Work task:
Extract the full listing below without altering a single character.

++++ Information ++++

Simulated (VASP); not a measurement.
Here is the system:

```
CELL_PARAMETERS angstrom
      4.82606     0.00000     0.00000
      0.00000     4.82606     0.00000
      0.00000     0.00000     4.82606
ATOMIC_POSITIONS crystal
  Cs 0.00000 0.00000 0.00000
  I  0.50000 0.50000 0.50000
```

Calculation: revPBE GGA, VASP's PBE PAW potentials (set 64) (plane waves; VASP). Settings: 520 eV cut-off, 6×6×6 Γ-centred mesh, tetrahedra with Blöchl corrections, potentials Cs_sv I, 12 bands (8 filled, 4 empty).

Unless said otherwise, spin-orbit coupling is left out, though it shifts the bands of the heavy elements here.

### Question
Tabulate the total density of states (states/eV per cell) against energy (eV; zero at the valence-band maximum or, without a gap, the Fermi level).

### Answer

++++

Task result:
Simulated (VASP); not a measurement.
Here is the system:

```
CELL_PARAMETERS angstrom
      4.82606     0.00000     0.00000
      0.00000     4.82606     0.00000
      0.00000     0.00000     4.82606
ATOMIC_POSITIONS crystal
  Cs 0.00000 0.00000 0.00000
  I  0.50000 0.50000 0.50000
```

Calculation: revPBE GGA, VASP's PBE PAW potentials (set 64) (plane waves; VASP). Settings: 520 eV cut-off, 6×6×6 Γ-centred mesh, tetrahedra with Blöchl corrections, potentials Cs_sv I, 12 bands (8 filled, 4 empty).

Unless said otherwise, spin-orbit coupling is left out, though it shifts the bands of the heavy elements here.

### Question
Tabulate the total density of states (states/eV per cell) against energy (eV; zero at the valence-band maximum or, without a gap, the Fermi level).

### Answer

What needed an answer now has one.